### Provided information:
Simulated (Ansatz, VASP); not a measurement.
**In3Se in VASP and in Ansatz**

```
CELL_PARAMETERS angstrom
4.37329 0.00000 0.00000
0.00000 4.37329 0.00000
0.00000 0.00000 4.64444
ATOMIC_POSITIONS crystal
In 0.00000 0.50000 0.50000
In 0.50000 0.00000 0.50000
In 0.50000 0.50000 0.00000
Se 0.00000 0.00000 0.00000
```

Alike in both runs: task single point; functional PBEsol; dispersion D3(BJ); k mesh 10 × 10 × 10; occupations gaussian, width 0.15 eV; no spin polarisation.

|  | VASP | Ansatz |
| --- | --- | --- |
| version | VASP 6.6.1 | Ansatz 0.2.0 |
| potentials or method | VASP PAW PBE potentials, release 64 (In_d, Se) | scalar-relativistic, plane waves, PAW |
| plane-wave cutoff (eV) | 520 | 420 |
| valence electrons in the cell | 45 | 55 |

### Work instruction:
Reproduce every entry, word for word.

### Exercise response:
Simulated (Ansatz, VASP); not a measurement.
**In3Se in VASP and in Ansatz**

```
CELL_PARAMETERS angstrom
4.37329 0.00000 0.00000
0.00000 4.37329 0.00000
0.00000 0.00000 4.64444
ATOMIC_POSITIONS crystal
In 0.00000 0.50000 0.50000
In 0.50000 0.00000 0.50000
In 0.50000 0.50000 0.00000
Se 0.00000 0.00000 0.00000
```

Alike in both runs: task single point; functional PBEsol; dispersion D3(BJ); k mesh 10 × 10 × 10; occupations gaussian, width 0.15 eV; no spin polarisation.

|  | VASP | Ansatz |
| --- | --- | --- |
| version | VASP 6.6.1 | Ansatz 0.2.0 |
| potentials or method | VASP PAW PBE potentials, release 64 (In_d, Se) | scalar-relativistic, plane waves, PAW |
| plane-wave cutoff (eV) | 520 | 420 |
| valence electrons in the cell | 45 | 55 |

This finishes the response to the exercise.